** Opening Source material block **

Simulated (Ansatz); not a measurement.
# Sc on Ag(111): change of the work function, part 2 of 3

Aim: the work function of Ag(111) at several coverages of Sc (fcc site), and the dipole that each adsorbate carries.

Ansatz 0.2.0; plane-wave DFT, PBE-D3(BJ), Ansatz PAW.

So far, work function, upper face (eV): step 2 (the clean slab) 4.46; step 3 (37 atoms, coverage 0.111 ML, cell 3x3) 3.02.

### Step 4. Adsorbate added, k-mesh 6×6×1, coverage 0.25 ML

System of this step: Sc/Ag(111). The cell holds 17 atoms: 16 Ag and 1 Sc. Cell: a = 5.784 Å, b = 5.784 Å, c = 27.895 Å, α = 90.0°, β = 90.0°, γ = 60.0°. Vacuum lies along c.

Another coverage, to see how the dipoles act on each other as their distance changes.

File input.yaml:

** Closing Source material block **

Transcribe all of the records exactly.

● Response:
Simulated (Ansatz); not a measurement.
# Sc on Ag(111): change of the work function, part 2 of 3

Aim: the work function of Ag(111) at several coverages of Sc (fcc site), and the dipole that each adsorbate carries.

Ansatz 0.2.0; plane-wave DFT, PBE-D3(BJ), Ansatz PAW.

So far, work function, upper face (eV): step 2 (the clean slab) 4.46; step 3 (37 atoms, coverage 0.111 ML, cell 3x3) 3.02.

### Step 4. Adsorbate added, k-mesh 6×6×1, coverage 0.25 ML

System of this step: Sc/Ag(111). The cell holds 17 atoms: 16 Ag and 1 Sc. Cell: a = 5.784 Å, b = 5.784 Å, c = 27.895 Å, α = 90.0°, β = 90.0°, γ = 60.0°. Vacuum lies along c.

Another coverage, to see how the dipoles act on each other as their distance changes.

File input.yaml:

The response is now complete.